**Extracted information**

******************************

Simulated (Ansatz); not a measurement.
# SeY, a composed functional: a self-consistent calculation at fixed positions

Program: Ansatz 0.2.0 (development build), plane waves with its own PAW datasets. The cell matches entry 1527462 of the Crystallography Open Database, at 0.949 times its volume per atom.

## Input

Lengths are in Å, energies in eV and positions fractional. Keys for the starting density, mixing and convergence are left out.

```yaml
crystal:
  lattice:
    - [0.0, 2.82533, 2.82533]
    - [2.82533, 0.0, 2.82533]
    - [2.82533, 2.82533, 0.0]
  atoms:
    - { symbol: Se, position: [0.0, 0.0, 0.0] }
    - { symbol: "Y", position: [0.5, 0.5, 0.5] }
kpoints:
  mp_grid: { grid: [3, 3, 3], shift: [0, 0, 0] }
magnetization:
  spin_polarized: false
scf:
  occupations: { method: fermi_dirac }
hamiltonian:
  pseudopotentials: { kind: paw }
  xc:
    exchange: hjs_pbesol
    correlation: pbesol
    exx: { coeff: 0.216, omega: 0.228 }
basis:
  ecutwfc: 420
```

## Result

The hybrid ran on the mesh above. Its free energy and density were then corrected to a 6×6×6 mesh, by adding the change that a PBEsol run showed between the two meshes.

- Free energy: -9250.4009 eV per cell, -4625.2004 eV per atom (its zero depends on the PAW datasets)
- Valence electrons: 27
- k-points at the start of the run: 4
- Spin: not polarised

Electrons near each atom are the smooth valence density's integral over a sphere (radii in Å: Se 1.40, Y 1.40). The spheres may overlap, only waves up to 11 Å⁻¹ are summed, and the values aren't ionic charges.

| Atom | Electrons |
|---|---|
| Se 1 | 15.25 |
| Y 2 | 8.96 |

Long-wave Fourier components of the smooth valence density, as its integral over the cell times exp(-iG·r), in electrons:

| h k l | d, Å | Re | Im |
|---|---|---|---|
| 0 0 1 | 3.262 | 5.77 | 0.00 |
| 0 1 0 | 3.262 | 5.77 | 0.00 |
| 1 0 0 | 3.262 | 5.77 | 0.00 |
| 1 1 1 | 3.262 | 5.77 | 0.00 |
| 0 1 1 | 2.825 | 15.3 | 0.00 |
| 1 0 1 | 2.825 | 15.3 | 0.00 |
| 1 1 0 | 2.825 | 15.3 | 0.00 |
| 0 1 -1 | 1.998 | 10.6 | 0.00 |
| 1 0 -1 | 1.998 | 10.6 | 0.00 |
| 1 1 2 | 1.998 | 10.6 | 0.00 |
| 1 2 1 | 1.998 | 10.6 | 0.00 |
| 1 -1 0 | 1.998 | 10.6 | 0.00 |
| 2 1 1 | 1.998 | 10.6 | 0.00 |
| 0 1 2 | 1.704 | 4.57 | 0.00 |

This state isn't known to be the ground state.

******************************

**Assignment**
Out of the data above, give again only the lines starting at the one holding "Electrons near each" and ending at the one holding "4.57 | 0.00 |", unchanged.

**Task output**
Electrons near each atom are the smooth valence density's integral over a sphere (radii in Å: Se 1.40, Y 1.40). The spheres may overlap, only waves up to 11 Å⁻¹ are summed, and the values aren't ionic charges.

| Atom | Electrons |
|---|---|
| Se 1 | 15.25 |
| Y 2 | 8.96 |

Long-wave Fourier components of the smooth valence density, as its integral over the cell times exp(-iG·r), in electrons:

| h k l | d, Å | Re | Im |
|---|---|---|---|
| 0 0 1 | 3.262 | 5.77 | 0.00 |
| 0 1 0 | 3.262 | 5.77 | 0.00 |
| 1 0 0 | 3.262 | 5.77 | 0.00 |
| 1 1 1 | 3.262 | 5.77 | 0.00 |
| 0 1 1 | 2.825 | 15.3 | 0.00 |
| 1 0 1 | 2.825 | 15.3 | 0.00 |
| 1 1 0 | 2.825 | 15.3 | 0.00 |
| 0 1 -1 | 1.998 | 10.6 | 0.00 |
| 1 0 -1 | 1.998 | 10.6 | 0.00 |
| 1 1 2 | 1.998 | 10.6 | 0.00 |
| 1 2 1 | 1.998 | 10.6 | 0.00 |
| 1 -1 0 | 1.998 | 10.6 | 0.00 |
| 2 1 1 | 1.998 | 10.6 | 0.00 |
| 0 1 2 | 1.704 | 4.57 | 0.00 |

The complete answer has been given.